▶ [Action item] Begin at the first line below and copy each line exactly, ending with the line where "Task: How do temperature and energy develop?" appears.

▶ [Provided material]
---*---
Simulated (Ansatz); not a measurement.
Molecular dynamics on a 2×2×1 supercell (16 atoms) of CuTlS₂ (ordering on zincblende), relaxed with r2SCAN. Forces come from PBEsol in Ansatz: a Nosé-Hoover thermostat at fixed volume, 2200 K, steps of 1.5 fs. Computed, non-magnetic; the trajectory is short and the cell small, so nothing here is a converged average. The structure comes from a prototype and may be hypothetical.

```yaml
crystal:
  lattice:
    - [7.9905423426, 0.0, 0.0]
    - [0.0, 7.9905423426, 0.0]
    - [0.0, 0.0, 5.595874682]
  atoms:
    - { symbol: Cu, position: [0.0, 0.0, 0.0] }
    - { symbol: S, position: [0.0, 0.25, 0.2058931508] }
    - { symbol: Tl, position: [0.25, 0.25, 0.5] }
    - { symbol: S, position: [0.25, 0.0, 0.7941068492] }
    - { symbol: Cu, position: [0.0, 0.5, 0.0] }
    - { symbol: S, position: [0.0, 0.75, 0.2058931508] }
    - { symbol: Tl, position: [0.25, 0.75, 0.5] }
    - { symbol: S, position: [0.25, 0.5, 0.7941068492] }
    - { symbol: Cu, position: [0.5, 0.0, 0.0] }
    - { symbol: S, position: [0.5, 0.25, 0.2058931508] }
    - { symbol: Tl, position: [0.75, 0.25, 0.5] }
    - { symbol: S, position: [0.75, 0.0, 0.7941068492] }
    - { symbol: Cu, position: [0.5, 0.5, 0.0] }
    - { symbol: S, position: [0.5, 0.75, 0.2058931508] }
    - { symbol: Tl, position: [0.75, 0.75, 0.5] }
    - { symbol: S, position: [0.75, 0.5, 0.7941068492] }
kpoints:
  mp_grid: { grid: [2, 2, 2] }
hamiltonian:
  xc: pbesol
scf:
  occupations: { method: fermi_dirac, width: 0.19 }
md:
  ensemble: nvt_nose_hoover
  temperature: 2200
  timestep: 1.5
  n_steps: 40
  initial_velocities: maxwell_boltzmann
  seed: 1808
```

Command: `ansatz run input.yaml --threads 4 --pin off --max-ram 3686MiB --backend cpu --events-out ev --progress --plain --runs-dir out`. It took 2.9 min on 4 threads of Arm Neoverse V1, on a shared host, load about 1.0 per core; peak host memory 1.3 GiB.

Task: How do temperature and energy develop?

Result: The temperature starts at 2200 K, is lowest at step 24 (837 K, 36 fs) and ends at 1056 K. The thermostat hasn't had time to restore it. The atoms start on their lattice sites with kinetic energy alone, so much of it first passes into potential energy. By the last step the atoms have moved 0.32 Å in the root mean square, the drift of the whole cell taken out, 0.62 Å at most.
---*---

▶ [Answer section]
Simulated (Ansatz); not a measurement.
Molecular dynamics on a 2×2×1 supercell (16 atoms) of CuTlS₂ (ordering on zincblende), relaxed with r2SCAN. Forces come from PBEsol in Ansatz: a Nosé-Hoover thermostat at fixed volume, 2200 K, steps of 1.5 fs. Computed, non-magnetic; the trajectory is short and the cell small, so nothing here is a converged average. The structure comes from a prototype and may be hypothetical.

```yaml
crystal:
  lattice:
    - [7.9905423426, 0.0, 0.0]
    - [0.0, 7.9905423426, 0.0]
    - [0.0, 0.0, 5.595874682]
  atoms:
    - { symbol: Cu, position: [0.0, 0.0, 0.0] }
    - { symbol: S, position: [0.0, 0.25, 0.2058931508] }
    - { symbol: Tl, position: [0.25, 0.25, 0.5] }
    - { symbol: S, position: [0.25, 0.0, 0.7941068492] }
    - { symbol: Cu, position: [0.0, 0.5, 0.0] }
    - { symbol: S, position: [0.0, 0.75, 0.2058931508] }
    - { symbol: Tl, position: [0.25, 0.75, 0.5] }
    - { symbol: S, position: [0.25, 0.5, 0.7941068492] }
    - { symbol: Cu, position: [0.5, 0.0, 0.0] }
    - { symbol: S, position: [0.5, 0.25, 0.2058931508] }
    - { symbol: Tl, position: [0.75, 0.25, 0.5] }
    - { symbol: S, position: [0.75, 0.0, 0.7941068492] }
    - { symbol: Cu, position: [0.5, 0.5, 0.0] }
    - { symbol: S, position: [0.5, 0.75, 0.2058931508] }
    - { symbol: Tl, position: [0.75, 0.75, 0.5] }
    - { symbol: S, position: [0.75, 0.5, 0.7941068492] }
kpoints:
  mp_grid: { grid: [2, 2, 2] }
hamiltonian:
  xc: pbesol
scf:
  occupations: { method: fermi_dirac, width: 0.19 }
md:
  ensemble: nvt_nose_hoover
  temperature: 2200
  timestep: 1.5
  n_steps: 40
  initial_velocities: maxwell_boltzmann
  seed: 1808
```

Command: `ansatz run input.yaml --threads 4 --pin off --max-ram 3686MiB --backend cpu --events-out ev --progress --plain --runs-dir out`. It took 2.9 min on 4 threads of Arm Neoverse V1, on a shared host, load about 1.0 per core; peak host memory 1.3 GiB.

Task: How do temperature and energy develop?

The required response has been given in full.